▸ EXCERPTED DATA
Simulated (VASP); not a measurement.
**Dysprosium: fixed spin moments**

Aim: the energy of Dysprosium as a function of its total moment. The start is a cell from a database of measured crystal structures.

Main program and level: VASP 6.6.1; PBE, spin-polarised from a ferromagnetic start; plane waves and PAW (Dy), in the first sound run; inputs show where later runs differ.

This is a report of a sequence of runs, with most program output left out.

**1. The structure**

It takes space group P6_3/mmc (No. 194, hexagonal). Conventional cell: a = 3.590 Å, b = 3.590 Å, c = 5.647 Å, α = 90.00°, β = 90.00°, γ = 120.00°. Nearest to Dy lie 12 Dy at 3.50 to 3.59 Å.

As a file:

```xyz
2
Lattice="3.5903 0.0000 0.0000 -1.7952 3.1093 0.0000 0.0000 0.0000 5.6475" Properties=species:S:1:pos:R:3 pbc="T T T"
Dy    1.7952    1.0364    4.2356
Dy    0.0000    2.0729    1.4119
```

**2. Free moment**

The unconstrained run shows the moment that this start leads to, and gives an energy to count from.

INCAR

▸ ACTIVITY
Within the material above, transcribe exactly the lines that run from the line holding "fixed spin moments**" through the line holding "The unconstrained run".

▸ TASK ANSWER
**Dysprosium: fixed spin moments**

Aim: the energy of Dysprosium as a function of its total moment. The start is a cell from a database of measured crystal structures.

Main program and level: VASP 6.6.1; PBE, spin-polarised from a ferromagnetic start; plane waves and PAW (Dy), in the first sound run; inputs show where later runs differ.

This is a report of a sequence of runs, with most program output left out.

**1. The structure**

It takes space group P6_3/mmc (No. 194, hexagonal). Conventional cell: a = 3.590 Å, b = 3.590 Å, c = 5.647 Å, α = 90.00°, β = 90.00°, γ = 120.00°. Nearest to Dy lie 12 Dy at 3.50 to 3.59 Å.

As a file:

```xyz
2
Lattice="3.5903 0.0000 0.0000 -1.7952 3.1093 0.0000 0.0000 0.0000 5.6475" Properties=species:S:1:pos:R:3 pbc="T T T"
Dy    1.7952    1.0364    4.2356
Dy    0.0000    2.0729    1.4119
```

**2. Free moment**

The unconstrained run shows the moment that this start leads to, and gives an energy to count from.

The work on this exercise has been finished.